Work item: Return each entry precisely as it appears below.

Dataset excerpts:

- Opening Delimiter -

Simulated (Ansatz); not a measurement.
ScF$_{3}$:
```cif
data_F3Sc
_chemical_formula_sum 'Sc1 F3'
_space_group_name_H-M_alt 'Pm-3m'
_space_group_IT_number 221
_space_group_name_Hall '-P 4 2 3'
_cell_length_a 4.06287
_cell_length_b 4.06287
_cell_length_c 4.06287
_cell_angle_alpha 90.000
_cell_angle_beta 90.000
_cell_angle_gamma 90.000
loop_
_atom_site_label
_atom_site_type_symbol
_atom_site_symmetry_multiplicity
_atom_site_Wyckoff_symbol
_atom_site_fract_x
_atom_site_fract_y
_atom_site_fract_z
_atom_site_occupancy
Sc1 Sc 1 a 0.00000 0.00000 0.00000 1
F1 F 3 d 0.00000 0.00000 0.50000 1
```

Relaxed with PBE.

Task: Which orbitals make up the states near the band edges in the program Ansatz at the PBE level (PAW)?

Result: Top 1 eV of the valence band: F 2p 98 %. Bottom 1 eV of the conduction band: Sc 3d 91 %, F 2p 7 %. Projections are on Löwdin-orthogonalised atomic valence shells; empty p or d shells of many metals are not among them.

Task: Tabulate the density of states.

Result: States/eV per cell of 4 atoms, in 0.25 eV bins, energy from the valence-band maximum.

- Closing Delimiter -

Written response:
Simulated (Ansatz); not a measurement.
ScF$_{3}$:
```cif
data_F3Sc
_chemical_formula_sum 'Sc1 F3'
_space_group_name_H-M_alt 'Pm-3m'
_space_group_IT_number 221
_space_group_name_Hall '-P 4 2 3'
_cell_length_a 4.06287
_cell_length_b 4.06287
_cell_length_c 4.06287
_cell_angle_alpha 90.000
_cell_angle_beta 90.000
_cell_angle_gamma 90.000
loop_
_atom_site_label
_atom_site_type_symbol
_atom_site_symmetry_multiplicity
_atom_site_Wyckoff_symbol
_atom_site_fract_x
_atom_site_fract_y
_atom_site_fract_z
_atom_site_occupancy
Sc1 Sc 1 a 0.00000 0.00000 0.00000 1
F1 F 3 d 0.00000 0.00000 0.50000 1
```

Relaxed with PBE.

Task: Which orbitals make up the states near the band edges in the program Ansatz at the PBE level (PAW)?

Result: Top 1 eV of the valence band: F 2p 98 %. Bottom 1 eV of the conduction band: Sc 3d 91 %, F 2p 7 %. Projections are on Löwdin-orthogonalised atomic valence shells; empty p or d shells of many metals are not among them.

Task: Tabulate the density of states.

Result: States/eV per cell of 4 atoms, in 0.25 eV bins, energy from the valence-band maximum.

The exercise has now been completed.